━━━━━━━━━━━━━━━━━━━━━━━━━━━━━━
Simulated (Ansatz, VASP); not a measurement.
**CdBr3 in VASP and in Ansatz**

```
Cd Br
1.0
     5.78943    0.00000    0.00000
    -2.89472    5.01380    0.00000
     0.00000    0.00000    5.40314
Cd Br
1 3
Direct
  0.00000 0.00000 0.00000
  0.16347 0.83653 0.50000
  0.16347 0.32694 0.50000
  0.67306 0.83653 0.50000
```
━━━━━━━━━━━━━━━━━━━━━━━━━━━━━━

▶ [Task item]
Repeat each of the records exactly as written.

▶ [Response box]
Simulated (Ansatz, VASP); not a measurement.
**CdBr3 in VASP and in Ansatz**

```
Cd Br
1.0
     5.78943    0.00000    0.00000
    -2.89472    5.01380    0.00000
     0.00000    0.00000    5.40314
Cd Br
1 3
Direct
  0.00000 0.00000 0.00000
  0.16347 0.83653 0.50000
  0.16347 0.32694 0.50000
  0.67306 0.83653 0.50000
```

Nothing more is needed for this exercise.